The material below holds a span beginning at the line with "# SrAl₂Si₂O₈: microprobe k-ratios" and ending at the line with "0.96 | 83 |". Quote that span exactly, both ends included, and only that span.

┄┄┄┄┄┄

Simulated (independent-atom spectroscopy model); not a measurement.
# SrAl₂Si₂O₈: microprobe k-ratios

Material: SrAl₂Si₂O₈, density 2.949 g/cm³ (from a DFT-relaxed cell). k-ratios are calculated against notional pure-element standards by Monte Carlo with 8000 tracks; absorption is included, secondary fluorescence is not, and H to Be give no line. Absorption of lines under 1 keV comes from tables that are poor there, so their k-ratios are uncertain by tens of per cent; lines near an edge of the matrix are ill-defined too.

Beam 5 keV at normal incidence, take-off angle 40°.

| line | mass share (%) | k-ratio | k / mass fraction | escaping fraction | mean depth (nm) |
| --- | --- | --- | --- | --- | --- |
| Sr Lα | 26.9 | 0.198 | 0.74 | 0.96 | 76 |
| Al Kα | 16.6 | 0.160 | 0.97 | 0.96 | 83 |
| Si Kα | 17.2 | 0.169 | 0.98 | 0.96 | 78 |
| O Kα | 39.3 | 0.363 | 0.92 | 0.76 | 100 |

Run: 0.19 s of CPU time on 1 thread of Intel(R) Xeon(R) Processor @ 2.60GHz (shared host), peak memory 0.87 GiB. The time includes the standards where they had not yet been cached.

┄┄┄┄┄┄

TASK RESPONSE »
# SrAl₂Si₂O₈: microprobe k-ratios

Material: SrAl₂Si₂O₈, density 2.949 g/cm³ (from a DFT-relaxed cell). k-ratios are calculated against notional pure-element standards by Monte Carlo with 8000 tracks; absorption is included, secondary fluorescence is not, and H to Be give no line. Absorption of lines under 1 keV comes from tables that are poor there, so their k-ratios are uncertain by tens of per cent; lines near an edge of the matrix are ill-defined too.

Beam 5 keV at normal incidence, take-off angle 40°.

| line | mass share (%) | k-ratio | k / mass fraction | escaping fraction | mean depth (nm) |
| --- | --- | --- | --- | --- | --- |
| Sr Lα | 26.9 | 0.198 | 0.74 | 0.96 | 76 |
| Al Kα | 16.6 | 0.160 | 0.97 | 0.96 | 83 |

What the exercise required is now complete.